**BRIEF**
Every line of the material below, from the top through the line with "- Epitaxial strain", should be reproduced exactly.

**STUDY MATERIAL**
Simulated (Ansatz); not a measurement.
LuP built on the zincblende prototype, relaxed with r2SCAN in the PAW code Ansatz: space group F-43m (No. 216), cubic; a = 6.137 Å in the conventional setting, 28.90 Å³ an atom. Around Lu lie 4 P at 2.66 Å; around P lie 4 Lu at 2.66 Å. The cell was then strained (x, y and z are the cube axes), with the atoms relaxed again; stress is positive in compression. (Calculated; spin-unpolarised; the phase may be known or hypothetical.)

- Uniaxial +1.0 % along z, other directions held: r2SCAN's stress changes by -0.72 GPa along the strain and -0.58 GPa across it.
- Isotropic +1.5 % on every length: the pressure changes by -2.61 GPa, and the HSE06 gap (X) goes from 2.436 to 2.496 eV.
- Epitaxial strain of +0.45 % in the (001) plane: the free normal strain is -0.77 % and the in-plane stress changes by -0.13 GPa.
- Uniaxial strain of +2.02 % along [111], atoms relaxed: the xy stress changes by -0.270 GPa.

**TASK RESPONSE**
Simulated (Ansatz); not a measurement.
LuP built on the zincblende prototype, relaxed with r2SCAN in the PAW code Ansatz: space group F-43m (No. 216), cubic; a = 6.137 Å in the conventional setting, 28.90 Å³ an atom. Around Lu lie 4 P at 2.66 Å; around P lie 4 Lu at 2.66 Å. The cell was then strained (x, y and z are the cube axes), with the atoms relaxed again; stress is positive in compression. (Calculated; spin-unpolarised; the phase may be known or hypothetical.)

- Uniaxial +1.0 % along z, other directions held: r2SCAN's stress changes by -0.72 GPa along the strain and -0.58 GPa across it.
- Isotropic +1.5 % on every length: the pressure changes by -2.61 GPa, and the HSE06 gap (X) goes from 2.436 to 2.496 eV.
- Epitaxial strain of +0.45 % in the (001) plane: the free normal strain is -0.77 % and the in-plane stress changes by -0.13 GPa.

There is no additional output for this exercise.